· · · · · · ·

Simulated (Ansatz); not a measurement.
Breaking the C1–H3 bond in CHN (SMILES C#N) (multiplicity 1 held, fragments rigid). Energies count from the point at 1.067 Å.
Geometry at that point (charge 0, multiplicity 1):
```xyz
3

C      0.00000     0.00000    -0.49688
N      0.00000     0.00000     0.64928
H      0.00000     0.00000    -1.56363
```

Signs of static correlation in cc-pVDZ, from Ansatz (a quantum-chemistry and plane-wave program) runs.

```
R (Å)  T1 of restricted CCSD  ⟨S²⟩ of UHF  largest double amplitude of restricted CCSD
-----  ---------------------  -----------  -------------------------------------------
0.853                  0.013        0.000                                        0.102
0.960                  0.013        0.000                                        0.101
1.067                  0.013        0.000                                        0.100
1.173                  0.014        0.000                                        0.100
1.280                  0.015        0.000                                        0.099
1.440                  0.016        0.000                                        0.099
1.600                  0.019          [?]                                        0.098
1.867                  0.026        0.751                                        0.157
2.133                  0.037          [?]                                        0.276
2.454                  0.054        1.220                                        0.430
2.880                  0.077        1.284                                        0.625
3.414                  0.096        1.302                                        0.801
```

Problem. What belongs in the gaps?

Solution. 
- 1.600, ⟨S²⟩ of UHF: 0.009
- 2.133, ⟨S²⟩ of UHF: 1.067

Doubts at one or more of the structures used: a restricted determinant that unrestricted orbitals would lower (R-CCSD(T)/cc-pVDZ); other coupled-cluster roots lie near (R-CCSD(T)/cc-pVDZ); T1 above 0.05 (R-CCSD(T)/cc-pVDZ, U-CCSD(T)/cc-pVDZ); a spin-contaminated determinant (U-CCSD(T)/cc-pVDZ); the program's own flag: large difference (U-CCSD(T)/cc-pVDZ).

· · · · · · ·

* Required action *
Print only what lies in the material above starting at the line with "Problem. What belongs in the gaps?" and ending at the line with "- 2.133, ⟨S²⟩ of UHF: 1.067", every line exactly as given.

* Exercise output *
Problem. What belongs in the gaps?

Solution. 
- 1.600, ⟨S²⟩ of UHF: 0.009
- 2.133, ⟨S²⟩ of UHF: 1.067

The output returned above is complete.